• Assigned task: Scan the records below for the line with "Simulated for a" and the line with "In this model". Repeat those two lines and every line between them exactly, and nothing else.

• Entries provided:
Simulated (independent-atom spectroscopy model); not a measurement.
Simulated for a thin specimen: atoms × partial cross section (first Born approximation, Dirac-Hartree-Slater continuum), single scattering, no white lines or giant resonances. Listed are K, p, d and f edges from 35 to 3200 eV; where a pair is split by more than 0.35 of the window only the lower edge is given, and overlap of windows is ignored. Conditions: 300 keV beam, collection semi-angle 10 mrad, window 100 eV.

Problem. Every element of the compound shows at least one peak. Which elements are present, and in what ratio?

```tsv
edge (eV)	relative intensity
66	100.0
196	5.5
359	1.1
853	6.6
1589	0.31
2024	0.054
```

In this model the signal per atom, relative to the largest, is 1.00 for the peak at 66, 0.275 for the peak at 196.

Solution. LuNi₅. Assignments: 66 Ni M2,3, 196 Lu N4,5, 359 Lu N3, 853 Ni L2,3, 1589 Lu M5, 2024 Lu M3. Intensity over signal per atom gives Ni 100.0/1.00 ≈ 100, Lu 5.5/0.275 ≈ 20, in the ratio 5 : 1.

• Task result:
Simulated for a thin specimen: atoms × partial cross section (first Born approximation, Dirac-Hartree-Slater continuum), single scattering, no white lines or giant resonances. Listed are K, p, d and f edges from 35 to 3200 eV; where a pair is split by more than 0.35 of the window only the lower edge is given, and overlap of windows is ignored. Conditions: 300 keV beam, collection semi-angle 10 mrad, window 100 eV.

Problem. Every element of the compound shows at least one peak. Which elements are present, and in what ratio?

```tsv
edge (eV)	relative intensity
66	100.0
196	5.5
359	1.1
853	6.6
1589	0.31
2024	0.054
```

In this model the signal per atom, relative to the largest, is 1.00 for the peak at 66, 0.275 for the peak at 196.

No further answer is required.